### ACTION ITEM
Each record that follows must be given again without alteration.

LISTED RECORDS section start

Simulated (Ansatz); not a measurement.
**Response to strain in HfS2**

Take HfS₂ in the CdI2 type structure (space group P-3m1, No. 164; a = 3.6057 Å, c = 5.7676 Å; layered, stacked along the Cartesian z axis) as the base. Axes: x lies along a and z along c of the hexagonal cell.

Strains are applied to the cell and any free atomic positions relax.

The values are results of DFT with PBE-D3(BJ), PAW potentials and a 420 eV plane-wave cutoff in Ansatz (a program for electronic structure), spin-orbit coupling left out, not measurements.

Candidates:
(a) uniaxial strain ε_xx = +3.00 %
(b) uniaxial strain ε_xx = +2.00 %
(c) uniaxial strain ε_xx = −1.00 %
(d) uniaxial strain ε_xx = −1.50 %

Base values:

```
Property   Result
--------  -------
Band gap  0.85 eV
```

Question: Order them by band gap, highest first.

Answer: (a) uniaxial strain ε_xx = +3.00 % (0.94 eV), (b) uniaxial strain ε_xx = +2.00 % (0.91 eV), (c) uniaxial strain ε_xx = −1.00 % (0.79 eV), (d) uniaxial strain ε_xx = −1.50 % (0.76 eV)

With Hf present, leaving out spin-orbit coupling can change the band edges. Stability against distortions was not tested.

LISTED RECORDS section end

### EXERCISE SOLUTION
Simulated (Ansatz); not a measurement.
**Response to strain in HfS2**

Take HfS₂ in the CdI2 type structure (space group P-3m1, No. 164; a = 3.6057 Å, c = 5.7676 Å; layered, stacked along the Cartesian z axis) as the base. Axes: x lies along a and z along c of the hexagonal cell.

Strains are applied to the cell and any free atomic positions relax.

The values are results of DFT with PBE-D3(BJ), PAW potentials and a 420 eV plane-wave cutoff in Ansatz (a program for electronic structure), spin-orbit coupling left out, not measurements.

Candidates:
(a) uniaxial strain ε_xx = +3.00 %
(b) uniaxial strain ε_xx = +2.00 %
(c) uniaxial strain ε_xx = −1.00 %
(d) uniaxial strain ε_xx = −1.50 %

Base values:

```
Property   Result
--------  -------
Band gap  0.85 eV
```

Question: Order them by band gap, highest first.

Answer: (a) uniaxial strain ε_xx = +3.00 % (0.94 eV), (b) uniaxial strain ε_xx = +2.00 % (0.91 eV), (c) uniaxial strain ε_xx = −1.00 % (0.79 eV), (d) uniaxial strain ε_xx = −1.50 % (0.76 eV)

With Hf present, leaving out spin-orbit coupling can change the band edges. Stability against distortions was not tested.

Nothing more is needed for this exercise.